WORK ORDER =
Would you restate the entries below word for word, starting at the first line and ending with the one that has "One change: A, AlSi₂NH₈O"?

________________________
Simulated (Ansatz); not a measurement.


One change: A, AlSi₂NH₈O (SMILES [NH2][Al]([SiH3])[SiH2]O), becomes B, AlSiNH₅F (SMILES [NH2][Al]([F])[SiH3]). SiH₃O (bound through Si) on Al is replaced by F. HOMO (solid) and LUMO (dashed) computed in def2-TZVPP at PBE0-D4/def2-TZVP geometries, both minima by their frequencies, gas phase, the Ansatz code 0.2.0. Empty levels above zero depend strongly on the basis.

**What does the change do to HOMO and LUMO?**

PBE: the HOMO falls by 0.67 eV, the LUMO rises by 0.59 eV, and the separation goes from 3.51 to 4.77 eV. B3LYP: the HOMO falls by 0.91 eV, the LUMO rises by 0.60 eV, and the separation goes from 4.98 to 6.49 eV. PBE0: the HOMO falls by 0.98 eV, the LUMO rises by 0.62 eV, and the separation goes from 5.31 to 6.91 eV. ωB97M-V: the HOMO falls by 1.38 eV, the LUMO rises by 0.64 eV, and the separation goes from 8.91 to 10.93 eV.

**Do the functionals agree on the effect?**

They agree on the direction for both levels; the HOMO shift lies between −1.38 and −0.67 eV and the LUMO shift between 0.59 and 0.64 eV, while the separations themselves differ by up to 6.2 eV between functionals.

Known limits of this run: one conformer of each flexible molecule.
________________________

EXERCISE RESPONSE =
Simulated (Ansatz); not a measurement.


One change: A, AlSi₂NH₈O (SMILES [NH2][Al]([SiH3])[SiH2]O), becomes B, AlSiNH₅F (SMILES [NH2][Al]([F])[SiH3]). SiH₃O (bound through Si) on Al is replaced by F. HOMO (solid) and LUMO (dashed) computed in def2-TZVPP at PBE0-D4/def2-TZVP geometries, both minima by their frequencies, gas phase, the Ansatz code 0.2.0. Empty levels above zero depend strongly on the basis.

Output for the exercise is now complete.